─── Records shown
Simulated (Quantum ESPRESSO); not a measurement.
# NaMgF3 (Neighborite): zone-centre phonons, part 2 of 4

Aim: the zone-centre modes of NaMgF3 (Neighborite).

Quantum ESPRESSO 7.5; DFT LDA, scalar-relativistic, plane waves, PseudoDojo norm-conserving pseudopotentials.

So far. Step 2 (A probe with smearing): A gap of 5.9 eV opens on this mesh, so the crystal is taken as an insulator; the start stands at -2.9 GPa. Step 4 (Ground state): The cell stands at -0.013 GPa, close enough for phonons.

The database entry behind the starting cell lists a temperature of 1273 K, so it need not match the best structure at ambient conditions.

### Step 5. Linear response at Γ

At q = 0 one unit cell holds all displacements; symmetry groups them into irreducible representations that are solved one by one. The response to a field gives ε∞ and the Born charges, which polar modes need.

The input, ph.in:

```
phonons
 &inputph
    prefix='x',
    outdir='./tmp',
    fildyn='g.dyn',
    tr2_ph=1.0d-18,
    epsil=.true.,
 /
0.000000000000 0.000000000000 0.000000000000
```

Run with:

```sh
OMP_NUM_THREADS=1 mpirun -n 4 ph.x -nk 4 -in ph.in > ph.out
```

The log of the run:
──────

● Work task
Repeat the data verbatim.

● Your response
Simulated (Quantum ESPRESSO); not a measurement.
# NaMgF3 (Neighborite): zone-centre phonons, part 2 of 4

Aim: the zone-centre modes of NaMgF3 (Neighborite).

Quantum ESPRESSO 7.5; DFT LDA, scalar-relativistic, plane waves, PseudoDojo norm-conserving pseudopotentials.

So far. Step 2 (A probe with smearing): A gap of 5.9 eV opens on this mesh, so the crystal is taken as an insulator; the start stands at -2.9 GPa. Step 4 (Ground state): The cell stands at -0.013 GPa, close enough for phonons.

The database entry behind the starting cell lists a temperature of 1273 K, so it need not match the best structure at ambient conditions.

### Step 5. Linear response at Γ

At q = 0 one unit cell holds all displacements; symmetry groups them into irreducible representations that are solved one by one. The response to a field gives ε∞ and the Born charges, which polar modes need.

The input, ph.in:

```
phonons
 &inputph
    prefix='x',
    outdir='./tmp',
    fildyn='g.dyn',
    tr2_ph=1.0d-18,
    epsil=.true.,
 /
0.000000000000 0.000000000000 0.000000000000
```

Run with:

```sh
OMP_NUM_THREADS=1 mpirun -n 4 ph.x -nk 4 -in ph.in > ph.out
```

The log of the run:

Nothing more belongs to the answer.